**GIVEN INFORMATION**
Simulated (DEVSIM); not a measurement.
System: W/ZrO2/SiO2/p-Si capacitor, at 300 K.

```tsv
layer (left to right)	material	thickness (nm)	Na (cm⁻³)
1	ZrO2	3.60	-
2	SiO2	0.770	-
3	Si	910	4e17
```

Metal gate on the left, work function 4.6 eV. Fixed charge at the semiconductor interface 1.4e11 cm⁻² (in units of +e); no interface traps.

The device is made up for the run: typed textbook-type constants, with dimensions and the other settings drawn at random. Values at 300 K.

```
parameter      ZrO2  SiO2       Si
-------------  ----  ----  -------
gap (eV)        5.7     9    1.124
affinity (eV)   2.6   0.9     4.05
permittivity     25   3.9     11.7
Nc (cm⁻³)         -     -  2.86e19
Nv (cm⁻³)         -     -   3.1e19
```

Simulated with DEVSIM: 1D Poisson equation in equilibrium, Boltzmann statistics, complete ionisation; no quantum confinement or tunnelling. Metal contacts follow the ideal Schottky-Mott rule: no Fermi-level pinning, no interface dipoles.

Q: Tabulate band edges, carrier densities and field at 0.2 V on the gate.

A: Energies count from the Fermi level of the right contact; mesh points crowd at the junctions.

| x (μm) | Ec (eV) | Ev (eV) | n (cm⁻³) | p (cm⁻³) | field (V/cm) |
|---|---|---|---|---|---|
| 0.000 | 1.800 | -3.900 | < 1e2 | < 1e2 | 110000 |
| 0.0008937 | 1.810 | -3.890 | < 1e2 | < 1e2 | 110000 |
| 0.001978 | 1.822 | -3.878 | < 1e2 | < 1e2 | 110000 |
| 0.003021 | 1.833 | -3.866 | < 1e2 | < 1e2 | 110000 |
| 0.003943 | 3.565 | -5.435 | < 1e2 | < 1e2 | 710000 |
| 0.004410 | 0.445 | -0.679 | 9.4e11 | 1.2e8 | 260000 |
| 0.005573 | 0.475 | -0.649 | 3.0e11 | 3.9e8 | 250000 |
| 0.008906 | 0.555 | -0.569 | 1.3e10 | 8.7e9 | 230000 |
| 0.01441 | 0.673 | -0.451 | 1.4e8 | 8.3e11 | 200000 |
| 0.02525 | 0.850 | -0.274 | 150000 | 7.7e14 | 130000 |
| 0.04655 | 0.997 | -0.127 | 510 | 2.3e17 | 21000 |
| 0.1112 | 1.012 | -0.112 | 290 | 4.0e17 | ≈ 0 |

**WORK TASK**
Start at the first line of the material. Reproduce every line exactly, ending with the line that holds "Metal gate on".

**EXERCISE RESULT**
Simulated (DEVSIM); not a measurement.
System: W/ZrO2/SiO2/p-Si capacitor, at 300 K.

```tsv
layer (left to right)	material	thickness (nm)	Na (cm⁻³)
1	ZrO2	3.60	-
2	SiO2	0.770	-
3	Si	910	4e17
```

Metal gate on the left, work function 4.6 eV. Fixed charge at the semiconductor interface 1.4e11 cm⁻² (in units of +e); no interface traps.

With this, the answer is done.